Activity:
For every line in the material, produce an exact copy.

━━━━━━━━
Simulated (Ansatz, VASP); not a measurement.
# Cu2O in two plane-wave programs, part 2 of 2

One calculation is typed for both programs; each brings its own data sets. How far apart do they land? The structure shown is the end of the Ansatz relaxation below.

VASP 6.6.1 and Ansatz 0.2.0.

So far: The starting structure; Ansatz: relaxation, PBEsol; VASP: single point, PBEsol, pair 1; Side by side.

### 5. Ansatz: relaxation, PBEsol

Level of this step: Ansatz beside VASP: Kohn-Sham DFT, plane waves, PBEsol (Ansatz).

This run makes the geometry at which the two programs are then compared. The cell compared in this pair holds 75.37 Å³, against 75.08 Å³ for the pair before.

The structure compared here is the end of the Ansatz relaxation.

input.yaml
━━━━━━━━

Answer box:
Simulated (Ansatz, VASP); not a measurement.
# Cu2O in two plane-wave programs, part 2 of 2

One calculation is typed for both programs; each brings its own data sets. How far apart do they land? The structure shown is the end of the Ansatz relaxation below.

VASP 6.6.1 and Ansatz 0.2.0.

So far: The starting structure; Ansatz: relaxation, PBEsol; VASP: single point, PBEsol, pair 1; Side by side.

### 5. Ansatz: relaxation, PBEsol

Level of this step: Ansatz beside VASP: Kohn-Sham DFT, plane waves, PBEsol (Ansatz).

This run makes the geometry at which the two programs are then compared. The cell compared in this pair holds 75.37 Å³, against 75.08 Å³ for the pair before.

The structure compared here is the end of the Ansatz relaxation.

input.yaml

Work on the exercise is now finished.